**STUDY MATERIAL**
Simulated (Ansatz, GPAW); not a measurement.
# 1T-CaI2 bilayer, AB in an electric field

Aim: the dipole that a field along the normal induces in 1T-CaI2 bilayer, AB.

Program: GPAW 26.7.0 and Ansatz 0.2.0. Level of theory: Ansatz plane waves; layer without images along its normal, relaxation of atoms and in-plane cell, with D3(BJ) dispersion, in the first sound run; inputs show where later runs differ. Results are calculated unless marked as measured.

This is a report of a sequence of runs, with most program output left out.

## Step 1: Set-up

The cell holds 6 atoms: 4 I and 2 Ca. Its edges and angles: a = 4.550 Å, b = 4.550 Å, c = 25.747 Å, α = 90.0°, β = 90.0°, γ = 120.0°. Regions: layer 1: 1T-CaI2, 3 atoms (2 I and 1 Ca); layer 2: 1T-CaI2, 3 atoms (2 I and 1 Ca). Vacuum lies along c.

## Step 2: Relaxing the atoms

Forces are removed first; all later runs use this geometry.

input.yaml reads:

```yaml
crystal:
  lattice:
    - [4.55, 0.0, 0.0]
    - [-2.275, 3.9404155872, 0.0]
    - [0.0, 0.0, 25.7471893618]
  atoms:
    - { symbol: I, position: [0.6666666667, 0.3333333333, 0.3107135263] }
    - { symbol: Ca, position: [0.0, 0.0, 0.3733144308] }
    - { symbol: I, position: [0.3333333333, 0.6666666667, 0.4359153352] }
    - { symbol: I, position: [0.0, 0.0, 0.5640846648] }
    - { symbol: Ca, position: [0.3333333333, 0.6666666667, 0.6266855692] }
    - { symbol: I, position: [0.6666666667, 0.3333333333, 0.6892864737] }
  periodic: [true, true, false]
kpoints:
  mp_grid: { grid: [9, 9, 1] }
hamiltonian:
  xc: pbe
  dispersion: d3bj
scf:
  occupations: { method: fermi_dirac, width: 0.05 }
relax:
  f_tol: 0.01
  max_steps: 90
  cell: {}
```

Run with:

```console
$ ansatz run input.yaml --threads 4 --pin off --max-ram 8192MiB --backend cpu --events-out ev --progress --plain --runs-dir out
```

**TASK ITEM**
Go through the records from the first line and copy each one exactly, ending after the line that contains "Aim: the dipole". Give nothing else.

**WRITTEN RESPONSE**
Simulated (Ansatz, GPAW); not a measurement.
# 1T-CaI2 bilayer, AB in an electric field

Aim: the dipole that a field along the normal induces in 1T-CaI2 bilayer, AB.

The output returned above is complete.